EXTRACTED RECORDS:
──────

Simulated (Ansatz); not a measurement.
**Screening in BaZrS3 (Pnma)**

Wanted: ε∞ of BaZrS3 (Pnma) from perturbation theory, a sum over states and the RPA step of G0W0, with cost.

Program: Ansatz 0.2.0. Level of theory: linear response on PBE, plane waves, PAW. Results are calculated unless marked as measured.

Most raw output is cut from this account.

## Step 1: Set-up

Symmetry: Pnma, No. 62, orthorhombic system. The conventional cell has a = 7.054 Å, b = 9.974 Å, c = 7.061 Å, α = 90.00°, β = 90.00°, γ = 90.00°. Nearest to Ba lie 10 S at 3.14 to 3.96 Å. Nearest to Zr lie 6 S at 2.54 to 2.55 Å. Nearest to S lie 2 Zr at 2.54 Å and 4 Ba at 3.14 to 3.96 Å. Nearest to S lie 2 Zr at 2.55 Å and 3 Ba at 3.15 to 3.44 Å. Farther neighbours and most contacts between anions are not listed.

──────

ASSIGNED TASK: Exactly as they appear, copy the lines of the listing above from the first through the one that contains "## Step 1: Set-up", and nothing more.

RESPONSE:
Simulated (Ansatz); not a measurement.
**Screening in BaZrS3 (Pnma)**

Wanted: ε∞ of BaZrS3 (Pnma) from perturbation theory, a sum over states and the RPA step of G0W0, with cost.

Program: Ansatz 0.2.0. Level of theory: linear response on PBE, plane waves, PAW. Results are calculated unless marked as measured.

Most raw output is cut from this account.

## Step 1: Set-up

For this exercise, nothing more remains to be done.